● **Given information**
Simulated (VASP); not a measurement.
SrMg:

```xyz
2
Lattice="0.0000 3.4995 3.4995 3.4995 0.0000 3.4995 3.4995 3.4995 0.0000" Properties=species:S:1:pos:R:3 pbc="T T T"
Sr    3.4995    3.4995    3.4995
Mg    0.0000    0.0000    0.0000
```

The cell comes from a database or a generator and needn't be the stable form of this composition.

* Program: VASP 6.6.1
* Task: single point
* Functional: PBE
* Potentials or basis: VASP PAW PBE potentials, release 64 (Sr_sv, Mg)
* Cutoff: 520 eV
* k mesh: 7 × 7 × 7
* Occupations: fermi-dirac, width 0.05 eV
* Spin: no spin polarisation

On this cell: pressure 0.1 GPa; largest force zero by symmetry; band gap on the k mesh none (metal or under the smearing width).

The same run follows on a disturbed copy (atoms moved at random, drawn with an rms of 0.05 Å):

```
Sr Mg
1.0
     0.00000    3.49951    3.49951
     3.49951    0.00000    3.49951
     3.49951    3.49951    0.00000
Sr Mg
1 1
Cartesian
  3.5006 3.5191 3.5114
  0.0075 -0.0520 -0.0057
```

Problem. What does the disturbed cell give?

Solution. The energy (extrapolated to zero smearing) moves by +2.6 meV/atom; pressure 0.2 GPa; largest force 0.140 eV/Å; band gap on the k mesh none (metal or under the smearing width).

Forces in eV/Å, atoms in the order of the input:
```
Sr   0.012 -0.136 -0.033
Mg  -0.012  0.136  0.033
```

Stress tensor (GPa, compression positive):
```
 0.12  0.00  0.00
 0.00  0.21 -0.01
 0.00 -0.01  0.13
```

● **Work instruction**
Beginning at the top of the data, please return every line until and including the line containing "Solution. The energy", copied exactly, and nothing past it.

● **Exercise solution**
Simulated (VASP); not a measurement.
SrMg:

```xyz
2
Lattice="0.0000 3.4995 3.4995 3.4995 0.0000 3.4995 3.4995 3.4995 0.0000" Properties=species:S:1:pos:R:3 pbc="T T T"
Sr    3.4995    3.4995    3.4995
Mg    0.0000    0.0000    0.0000
```

The cell comes from a database or a generator and needn't be the stable form of this composition.

* Program: VASP 6.6.1
* Task: single point
* Functional: PBE
* Potentials or basis: VASP PAW PBE potentials, release 64 (Sr_sv, Mg)
* Cutoff: 520 eV
* k mesh: 7 × 7 × 7
* Occupations: fermi-dirac, width 0.05 eV
* Spin: no spin polarisation

On this cell: pressure 0.1 GPa; largest force zero by symmetry; band gap on the k mesh none (metal or under the smearing width).

The same run follows on a disturbed copy (atoms moved at random, drawn with an rms of 0.05 Å):

```
Sr Mg
1.0
     0.00000    3.49951    3.49951
     3.49951    0.00000    3.49951
     3.49951    3.49951    0.00000
Sr Mg
1 1
Cartesian
  3.5006 3.5191 3.5114
  0.0075 -0.0520 -0.0057
```

Problem. What does the disturbed cell give?

Solution. The energy (extrapolated to zero smearing) moves by +2.6 meV/atom; pressure 0.2 GPa; largest force 0.140 eV/Å; band gap on the k mesh none (metal or under the smearing width).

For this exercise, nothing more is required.